> [Assigned task]: From the first line of the data below through the line holding "With the density", write out each line exactly as it stands.

> [Given information]:
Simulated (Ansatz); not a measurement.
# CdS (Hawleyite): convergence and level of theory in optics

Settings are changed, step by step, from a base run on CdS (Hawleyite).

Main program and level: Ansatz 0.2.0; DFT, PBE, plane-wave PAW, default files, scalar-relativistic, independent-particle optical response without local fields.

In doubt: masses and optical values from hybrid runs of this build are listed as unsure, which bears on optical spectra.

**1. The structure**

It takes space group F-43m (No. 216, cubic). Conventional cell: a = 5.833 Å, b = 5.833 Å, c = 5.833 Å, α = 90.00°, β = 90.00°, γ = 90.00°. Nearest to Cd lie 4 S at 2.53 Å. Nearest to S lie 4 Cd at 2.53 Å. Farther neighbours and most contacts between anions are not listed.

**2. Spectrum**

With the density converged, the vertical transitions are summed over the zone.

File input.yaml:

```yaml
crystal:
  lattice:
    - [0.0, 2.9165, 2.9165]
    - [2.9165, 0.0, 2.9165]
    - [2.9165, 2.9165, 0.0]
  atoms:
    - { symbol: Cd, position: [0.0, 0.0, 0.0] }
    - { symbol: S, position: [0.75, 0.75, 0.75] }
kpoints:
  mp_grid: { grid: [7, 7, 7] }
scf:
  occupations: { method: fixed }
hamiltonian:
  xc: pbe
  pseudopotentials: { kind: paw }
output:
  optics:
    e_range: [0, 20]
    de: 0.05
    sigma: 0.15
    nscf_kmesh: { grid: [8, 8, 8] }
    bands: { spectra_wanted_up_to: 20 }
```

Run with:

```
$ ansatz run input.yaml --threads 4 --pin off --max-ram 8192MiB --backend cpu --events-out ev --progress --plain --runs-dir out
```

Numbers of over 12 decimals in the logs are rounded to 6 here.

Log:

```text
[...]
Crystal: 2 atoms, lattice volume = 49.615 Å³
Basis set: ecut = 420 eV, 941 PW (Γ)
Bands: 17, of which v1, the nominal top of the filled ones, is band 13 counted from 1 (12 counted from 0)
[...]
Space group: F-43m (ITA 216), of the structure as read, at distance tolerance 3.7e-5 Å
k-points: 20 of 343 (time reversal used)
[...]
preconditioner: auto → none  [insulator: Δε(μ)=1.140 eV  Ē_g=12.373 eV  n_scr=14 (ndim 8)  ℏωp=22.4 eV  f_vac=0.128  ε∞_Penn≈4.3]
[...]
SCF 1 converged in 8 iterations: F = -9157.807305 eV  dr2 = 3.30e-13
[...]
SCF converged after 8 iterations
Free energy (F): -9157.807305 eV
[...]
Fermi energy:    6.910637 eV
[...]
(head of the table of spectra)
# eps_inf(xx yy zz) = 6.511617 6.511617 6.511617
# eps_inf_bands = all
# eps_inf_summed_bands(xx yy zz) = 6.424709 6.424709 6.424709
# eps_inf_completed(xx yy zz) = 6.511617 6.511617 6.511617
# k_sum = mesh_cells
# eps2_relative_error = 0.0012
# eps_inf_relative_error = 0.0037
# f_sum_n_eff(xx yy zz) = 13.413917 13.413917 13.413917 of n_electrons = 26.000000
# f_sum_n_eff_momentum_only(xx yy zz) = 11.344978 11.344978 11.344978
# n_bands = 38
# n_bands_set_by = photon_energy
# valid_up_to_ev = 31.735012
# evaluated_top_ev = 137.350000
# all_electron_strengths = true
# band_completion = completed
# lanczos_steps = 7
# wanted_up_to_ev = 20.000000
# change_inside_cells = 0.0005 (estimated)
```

> [Exercise output]:
Simulated (Ansatz); not a measurement.
# CdS (Hawleyite): convergence and level of theory in optics

Settings are changed, step by step, from a base run on CdS (Hawleyite).

Main program and level: Ansatz 0.2.0; DFT, PBE, plane-wave PAW, default files, scalar-relativistic, independent-particle optical response without local fields.

In doubt: masses and optical values from hybrid runs of this build are listed as unsure, which bears on optical spectra.

**1. The structure**

It takes space group F-43m (No. 216, cubic). Conventional cell: a = 5.833 Å, b = 5.833 Å, c = 5.833 Å, α = 90.00°, β = 90.00°, γ = 90.00°. Nearest to Cd lie 4 S at 2.53 Å. Nearest to S lie 4 Cd at 2.53 Å. Farther neighbours and most contacts between anions are not listed.

**2. Spectrum**

With the density converged, the vertical transitions are summed over the zone.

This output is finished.